=====

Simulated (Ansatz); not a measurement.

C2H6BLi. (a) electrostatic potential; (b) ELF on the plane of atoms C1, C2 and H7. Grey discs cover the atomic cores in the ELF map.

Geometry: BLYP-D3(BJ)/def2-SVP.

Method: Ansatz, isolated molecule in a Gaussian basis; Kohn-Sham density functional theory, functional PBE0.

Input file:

=====

● WORK INSTRUCTION
There is a line with "Geometry: BLYP-D3(BJ)/def2-SVP." and a line with "Method: Ansatz, isolated" above. Copy exactly those two lines and all lines between them, with nothing else.

● EXERCISE ANSWER
Geometry: BLYP-D3(BJ)/def2-SVP.

Method: Ansatz, isolated molecule in a Gaussian basis; Kohn-Sham density functional theory, functional PBE0.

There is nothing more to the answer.